INFORMATION SHOWN:
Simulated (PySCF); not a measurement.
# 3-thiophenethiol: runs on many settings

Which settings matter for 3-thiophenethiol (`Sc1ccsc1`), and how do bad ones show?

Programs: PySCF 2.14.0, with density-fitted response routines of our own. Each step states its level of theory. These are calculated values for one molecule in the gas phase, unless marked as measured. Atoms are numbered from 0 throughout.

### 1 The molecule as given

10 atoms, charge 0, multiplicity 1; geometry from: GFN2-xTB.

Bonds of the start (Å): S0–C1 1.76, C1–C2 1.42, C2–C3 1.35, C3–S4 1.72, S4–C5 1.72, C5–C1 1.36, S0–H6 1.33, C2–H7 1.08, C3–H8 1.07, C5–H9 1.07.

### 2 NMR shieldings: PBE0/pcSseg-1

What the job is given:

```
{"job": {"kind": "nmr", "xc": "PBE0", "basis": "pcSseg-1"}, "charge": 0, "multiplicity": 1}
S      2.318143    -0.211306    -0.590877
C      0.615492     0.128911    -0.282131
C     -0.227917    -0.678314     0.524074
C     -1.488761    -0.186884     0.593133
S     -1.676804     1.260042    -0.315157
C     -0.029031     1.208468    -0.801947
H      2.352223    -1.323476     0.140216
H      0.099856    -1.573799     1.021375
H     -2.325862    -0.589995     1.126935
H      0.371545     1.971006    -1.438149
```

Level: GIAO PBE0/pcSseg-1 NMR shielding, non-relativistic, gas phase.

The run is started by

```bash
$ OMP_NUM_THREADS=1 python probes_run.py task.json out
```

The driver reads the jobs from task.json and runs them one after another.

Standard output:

WORK TASK:
Copy word for word the stretch of entries above from the line that has "What the job" through the line that has "The driver reads", both ends included, and nothing outside it.

EXERCISE ANSWER:
What the job is given:

```
{"job": {"kind": "nmr", "xc": "PBE0", "basis": "pcSseg-1"}, "charge": 0, "multiplicity": 1}
S      2.318143    -0.211306    -0.590877
C      0.615492     0.128911    -0.282131
C     -0.227917    -0.678314     0.524074
C     -1.488761    -0.186884     0.593133
S     -1.676804     1.260042    -0.315157
C     -0.029031     1.208468    -0.801947
H      2.352223    -1.323476     0.140216
H      0.099856    -1.573799     1.021375
H     -2.325862    -0.589995     1.126935
H      0.371545     1.971006    -1.438149
```

Level: GIAO PBE0/pcSseg-1 NMR shielding, non-relativistic, gas phase.

The run is started by

```bash
$ OMP_NUM_THREADS=1 python probes_run.py task.json out
```

The driver reads the jobs from task.json and runs them one after another.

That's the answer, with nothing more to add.